■ Input data ■
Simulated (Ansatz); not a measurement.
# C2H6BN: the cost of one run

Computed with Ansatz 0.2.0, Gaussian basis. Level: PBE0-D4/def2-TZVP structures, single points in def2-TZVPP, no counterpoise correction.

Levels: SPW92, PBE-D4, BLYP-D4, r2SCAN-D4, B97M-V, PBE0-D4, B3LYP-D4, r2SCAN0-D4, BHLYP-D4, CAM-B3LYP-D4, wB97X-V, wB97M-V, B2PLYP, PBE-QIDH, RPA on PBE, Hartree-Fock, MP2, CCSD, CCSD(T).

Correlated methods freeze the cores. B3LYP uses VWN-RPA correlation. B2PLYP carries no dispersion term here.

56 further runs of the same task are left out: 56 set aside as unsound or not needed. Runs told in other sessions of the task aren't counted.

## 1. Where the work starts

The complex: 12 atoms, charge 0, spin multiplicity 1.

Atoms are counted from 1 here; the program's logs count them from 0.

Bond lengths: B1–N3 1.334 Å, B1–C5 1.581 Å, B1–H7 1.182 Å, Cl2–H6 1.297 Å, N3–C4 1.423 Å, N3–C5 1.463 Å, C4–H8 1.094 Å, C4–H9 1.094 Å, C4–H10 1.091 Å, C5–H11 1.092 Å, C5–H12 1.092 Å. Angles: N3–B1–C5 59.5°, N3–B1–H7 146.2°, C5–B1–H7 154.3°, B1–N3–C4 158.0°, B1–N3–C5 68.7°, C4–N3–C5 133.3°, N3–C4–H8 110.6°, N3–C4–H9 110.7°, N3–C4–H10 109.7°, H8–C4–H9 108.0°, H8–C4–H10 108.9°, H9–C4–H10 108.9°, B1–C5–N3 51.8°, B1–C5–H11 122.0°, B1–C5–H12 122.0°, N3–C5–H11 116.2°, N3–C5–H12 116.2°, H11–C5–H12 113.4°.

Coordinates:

■ Work instruction ■
Of the lines above, extract only those from the line with "The complex: 12" to the line with "Bond lengths: B1–N3", both included, exactly as written.

■ Problem solution ■
The complex: 12 atoms, charge 0, spin multiplicity 1.

Atoms are counted from 1 here; the program's logs count them from 0.

Bond lengths: B1–N3 1.334 Å, B1–C5 1.581 Å, B1–H7 1.182 Å, Cl2–H6 1.297 Å, N3–C4 1.423 Å, N3–C5 1.463 Å, C4–H8 1.094 Å, C4–H9 1.094 Å, C4–H10 1.091 Å, C5–H11 1.092 Å, C5–H12 1.092 Å. Angles: N3–B1–C5 59.5°, N3–B1–H7 146.2°, C5–B1–H7 154.3°, B1–N3–C4 158.0°, B1–N3–C5 68.7°, C4–N3–C5 133.3°, N3–C4–H8 110.6°, N3–C4–H9 110.7°, N3–C4–H10 109.7°, H8–C4–H9 108.0°, H8–C4–H10 108.9°, H9–C4–H10 108.9°, B1–C5–N3 51.8°, B1–C5–H11 122.0°, B1–C5–H12 122.0°, N3–C5–H11 116.2°, N3–C5–H12 116.2°, H11–C5–H12 113.4°.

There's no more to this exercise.